> _WORK REQUEST_: An exact copy of all the records is the expected answer.

> _PROVIDED RECORDS_:
──────────────────────────────

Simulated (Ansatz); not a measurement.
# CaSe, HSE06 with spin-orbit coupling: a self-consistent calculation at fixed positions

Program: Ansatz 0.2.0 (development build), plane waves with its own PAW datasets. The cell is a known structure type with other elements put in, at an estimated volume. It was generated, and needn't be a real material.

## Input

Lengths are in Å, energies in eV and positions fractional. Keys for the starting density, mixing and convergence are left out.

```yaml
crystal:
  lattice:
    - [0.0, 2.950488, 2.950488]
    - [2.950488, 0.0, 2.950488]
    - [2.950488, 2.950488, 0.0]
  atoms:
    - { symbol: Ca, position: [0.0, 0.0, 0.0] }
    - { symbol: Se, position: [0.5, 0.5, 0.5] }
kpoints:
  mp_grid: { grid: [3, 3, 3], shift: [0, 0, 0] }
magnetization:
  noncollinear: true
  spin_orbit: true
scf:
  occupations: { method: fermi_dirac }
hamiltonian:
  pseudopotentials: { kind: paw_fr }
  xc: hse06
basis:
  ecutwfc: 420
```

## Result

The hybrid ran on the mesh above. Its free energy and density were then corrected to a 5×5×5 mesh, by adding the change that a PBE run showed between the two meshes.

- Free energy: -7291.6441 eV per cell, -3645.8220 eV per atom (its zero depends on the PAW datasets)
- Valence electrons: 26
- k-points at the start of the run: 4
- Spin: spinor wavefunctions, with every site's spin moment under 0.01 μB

──────────────────────────────

> _SOLUTION_:
Simulated (Ansatz); not a measurement.
# CaSe, HSE06 with spin-orbit coupling: a self-consistent calculation at fixed positions

Program: Ansatz 0.2.0 (development build), plane waves with its own PAW datasets. The cell is a known structure type with other elements put in, at an estimated volume. It was generated, and needn't be a real material.

## Input

Lengths are in Å, energies in eV and positions fractional. Keys for the starting density, mixing and convergence are left out.

```yaml
crystal:
  lattice:
    - [0.0, 2.950488, 2.950488]
    - [2.950488, 0.0, 2.950488]
    - [2.950488, 2.950488, 0.0]
  atoms:
    - { symbol: Ca, position: [0.0, 0.0, 0.0] }
    - { symbol: Se, position: [0.5, 0.5, 0.5] }
kpoints:
  mp_grid: { grid: [3, 3, 3], shift: [0, 0, 0] }
magnetization:
  noncollinear: true
  spin_orbit: true
scf:
  occupations: { method: fermi_dirac }
hamiltonian:
  pseudopotentials: { kind: paw_fr }
  xc: hse06
basis:
  ecutwfc: 420
```

## Result

The hybrid ran on the mesh above. Its free energy and density were then corrected to a 5×5×5 mesh, by adding the change that a PBE run showed between the two meshes.

- Free energy: -7291.6441 eV per cell, -3645.8220 eV per atom (its zero depends on the PAW datasets)
- Valence electrons: 26
- k-points at the start of the run: 4
- Spin: spinor wavefunctions, with every site's spin moment under 0.01 μB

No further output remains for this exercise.